• [Dataset excerpts]
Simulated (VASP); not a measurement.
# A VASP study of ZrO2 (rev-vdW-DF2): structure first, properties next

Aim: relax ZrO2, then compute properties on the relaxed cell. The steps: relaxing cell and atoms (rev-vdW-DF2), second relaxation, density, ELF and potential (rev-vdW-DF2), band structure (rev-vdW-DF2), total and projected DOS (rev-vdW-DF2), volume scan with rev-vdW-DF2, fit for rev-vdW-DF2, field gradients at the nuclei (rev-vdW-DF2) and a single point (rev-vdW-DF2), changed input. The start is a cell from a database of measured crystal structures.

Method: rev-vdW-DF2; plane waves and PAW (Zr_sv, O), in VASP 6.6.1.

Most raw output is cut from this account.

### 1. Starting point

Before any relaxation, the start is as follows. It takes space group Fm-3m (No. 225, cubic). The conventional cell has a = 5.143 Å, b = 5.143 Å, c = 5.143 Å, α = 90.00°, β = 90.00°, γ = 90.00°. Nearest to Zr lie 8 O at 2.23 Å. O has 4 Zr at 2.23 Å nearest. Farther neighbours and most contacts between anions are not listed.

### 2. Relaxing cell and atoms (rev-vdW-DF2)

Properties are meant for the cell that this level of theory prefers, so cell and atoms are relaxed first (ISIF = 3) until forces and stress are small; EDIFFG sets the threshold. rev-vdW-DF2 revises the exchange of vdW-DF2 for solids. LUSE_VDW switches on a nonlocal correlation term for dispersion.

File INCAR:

• [Work task] Each of the records above is to be copied exactly.

• [Task response]
Simulated (VASP); not a measurement.
# A VASP study of ZrO2 (rev-vdW-DF2): structure first, properties next

Aim: relax ZrO2, then compute properties on the relaxed cell. The steps: relaxing cell and atoms (rev-vdW-DF2), second relaxation, density, ELF and potential (rev-vdW-DF2), band structure (rev-vdW-DF2), total and projected DOS (rev-vdW-DF2), volume scan with rev-vdW-DF2, fit for rev-vdW-DF2, field gradients at the nuclei (rev-vdW-DF2) and a single point (rev-vdW-DF2), changed input. The start is a cell from a database of measured crystal structures.

Method: rev-vdW-DF2; plane waves and PAW (Zr_sv, O), in VASP 6.6.1.

Most raw output is cut from this account.

### 1. Starting point

Before any relaxation, the start is as follows. It takes space group Fm-3m (No. 225, cubic). The conventional cell has a = 5.143 Å, b = 5.143 Å, c = 5.143 Å, α = 90.00°, β = 90.00°, γ = 90.00°. Nearest to Zr lie 8 O at 2.23 Å. O has 4 Zr at 2.23 Å nearest. Farther neighbours and most contacts between anions are not listed.

### 2. Relaxing cell and atoms (rev-vdW-DF2)

Properties are meant for the cell that this level of theory prefers, so cell and atoms are relaxed first (ISIF = 3) until forces and stress are small; EDIFFG sets the threshold. rev-vdW-DF2 revises the exchange of vdW-DF2 for solids. LUSE_VDW switches on a nonlocal correlation term for dispersion.

File INCAR:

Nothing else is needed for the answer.